* [Requirement]
Print the lines that run from the line with "5.73 | 5.73 |" to the line with "6.21 | 6.21 |", keeping both end lines, exactly as they appear in the entries below, and nothing else.

|---|
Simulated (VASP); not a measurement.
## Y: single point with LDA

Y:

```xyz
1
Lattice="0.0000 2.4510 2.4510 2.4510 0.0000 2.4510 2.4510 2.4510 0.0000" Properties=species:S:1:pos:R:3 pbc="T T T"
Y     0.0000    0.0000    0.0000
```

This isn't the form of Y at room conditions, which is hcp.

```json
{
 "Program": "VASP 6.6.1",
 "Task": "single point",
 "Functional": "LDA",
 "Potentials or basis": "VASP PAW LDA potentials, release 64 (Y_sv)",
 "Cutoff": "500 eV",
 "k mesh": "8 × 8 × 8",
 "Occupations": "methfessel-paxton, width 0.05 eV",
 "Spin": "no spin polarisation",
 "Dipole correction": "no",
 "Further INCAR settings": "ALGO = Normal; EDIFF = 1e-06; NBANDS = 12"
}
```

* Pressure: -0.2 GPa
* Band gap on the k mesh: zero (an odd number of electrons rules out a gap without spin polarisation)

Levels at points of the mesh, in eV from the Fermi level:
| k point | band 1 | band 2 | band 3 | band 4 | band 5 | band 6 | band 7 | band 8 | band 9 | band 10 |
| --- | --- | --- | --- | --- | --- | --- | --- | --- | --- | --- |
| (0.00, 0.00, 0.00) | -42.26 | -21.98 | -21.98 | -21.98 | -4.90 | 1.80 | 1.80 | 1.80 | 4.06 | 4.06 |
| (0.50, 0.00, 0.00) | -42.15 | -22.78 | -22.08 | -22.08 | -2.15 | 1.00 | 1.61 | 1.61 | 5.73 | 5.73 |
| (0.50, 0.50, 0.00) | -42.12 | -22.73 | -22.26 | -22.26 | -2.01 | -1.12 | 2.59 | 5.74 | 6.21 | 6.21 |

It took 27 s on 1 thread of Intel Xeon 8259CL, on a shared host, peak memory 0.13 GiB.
|---|

* [Written response]
| (0.50, 0.00, 0.00) | -42.15 | -22.78 | -22.08 | -22.08 | -2.15 | 1.00 | 1.61 | 1.61 | 5.73 | 5.73 |
| (0.50, 0.50, 0.00) | -42.12 | -22.73 | -22.26 | -22.26 | -2.01 | -1.12 | 2.59 | 5.74 | 6.21 | 6.21 |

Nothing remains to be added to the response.